•••

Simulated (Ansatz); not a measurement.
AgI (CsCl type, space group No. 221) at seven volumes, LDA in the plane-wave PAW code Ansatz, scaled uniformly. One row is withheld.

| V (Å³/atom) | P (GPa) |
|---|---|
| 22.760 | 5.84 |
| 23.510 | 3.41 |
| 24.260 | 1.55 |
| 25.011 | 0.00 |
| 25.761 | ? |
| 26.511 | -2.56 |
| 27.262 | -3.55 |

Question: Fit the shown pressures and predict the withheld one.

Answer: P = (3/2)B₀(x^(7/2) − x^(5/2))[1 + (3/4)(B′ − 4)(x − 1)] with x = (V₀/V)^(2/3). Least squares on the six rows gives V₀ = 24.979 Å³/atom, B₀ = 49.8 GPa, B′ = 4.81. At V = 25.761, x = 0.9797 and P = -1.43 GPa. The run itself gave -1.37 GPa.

•••

▶ **ACTIVITY**
All of the material above should be printed out in full, word for word.

▶ **WRITTEN RESPONSE**
Simulated (Ansatz); not a measurement.
AgI (CsCl type, space group No. 221) at seven volumes, LDA in the plane-wave PAW code Ansatz, scaled uniformly. One row is withheld.

| V (Å³/atom) | P (GPa) |
|---|---|
| 22.760 | 5.84 |
| 23.510 | 3.41 |
| 24.260 | 1.55 |
| 25.011 | 0.00 |
| 25.761 | ? |
| 26.511 | -2.56 |
| 27.262 | -3.55 |

Question: Fit the shown pressures and predict the withheld one.

Answer: P = (3/2)B₀(x^(7/2) − x^(5/2))[1 + (3/4)(B′ − 4)(x − 1)] with x = (V₀/V)^(2/3). Least squares on the six rows gives V₀ = 24.979 Å³/atom, B₀ = 49.8 GPa, B′ = 4.81. At V = 25.761, x = 0.9797 and P = -1.43 GPa. The run itself gave -1.37 GPa.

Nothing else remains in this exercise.